Study material →
************
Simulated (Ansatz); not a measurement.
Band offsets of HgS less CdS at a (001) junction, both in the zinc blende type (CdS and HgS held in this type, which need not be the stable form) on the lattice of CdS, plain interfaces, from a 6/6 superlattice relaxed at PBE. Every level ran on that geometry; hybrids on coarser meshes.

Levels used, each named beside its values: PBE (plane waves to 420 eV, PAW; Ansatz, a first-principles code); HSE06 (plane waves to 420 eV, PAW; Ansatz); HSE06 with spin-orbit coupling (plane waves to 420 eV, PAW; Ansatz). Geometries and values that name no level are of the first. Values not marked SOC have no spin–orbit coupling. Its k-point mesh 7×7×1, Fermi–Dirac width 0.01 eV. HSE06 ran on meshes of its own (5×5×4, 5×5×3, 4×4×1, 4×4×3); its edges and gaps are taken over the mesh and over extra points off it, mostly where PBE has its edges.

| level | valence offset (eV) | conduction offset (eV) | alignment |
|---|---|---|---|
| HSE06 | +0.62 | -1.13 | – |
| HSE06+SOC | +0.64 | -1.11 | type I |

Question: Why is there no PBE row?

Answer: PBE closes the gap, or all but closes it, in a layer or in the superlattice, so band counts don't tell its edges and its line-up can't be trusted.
************

Work item → Each line of the listing should be reproduced without any alteration.

Written reply →
Simulated (Ansatz); not a measurement.
Band offsets of HgS less CdS at a (001) junction, both in the zinc blende type (CdS and HgS held in this type, which need not be the stable form) on the lattice of CdS, plain interfaces, from a 6/6 superlattice relaxed at PBE. Every level ran on that geometry; hybrids on coarser meshes.

Levels used, each named beside its values: PBE (plane waves to 420 eV, PAW; Ansatz, a first-principles code); HSE06 (plane waves to 420 eV, PAW; Ansatz); HSE06 with spin-orbit coupling (plane waves to 420 eV, PAW; Ansatz). Geometries and values that name no level are of the first. Values not marked SOC have no spin–orbit coupling. Its k-point mesh 7×7×1, Fermi–Dirac width 0.01 eV. HSE06 ran on meshes of its own (5×5×4, 5×5×3, 4×4×1, 4×4×3); its edges and gaps are taken over the mesh and over extra points off it, mostly where PBE has its edges.

| level | valence offset (eV) | conduction offset (eV) | alignment |
|---|---|---|---|
| HSE06 | +0.62 | -1.13 | – |
| HSE06+SOC | +0.64 | -1.11 | type I |

Question: Why is there no PBE row?

Answer: PBE closes the gap, or all but closes it, in a layer or in the superlattice, so band counts don't tell its edges and its line-up can't be trusted.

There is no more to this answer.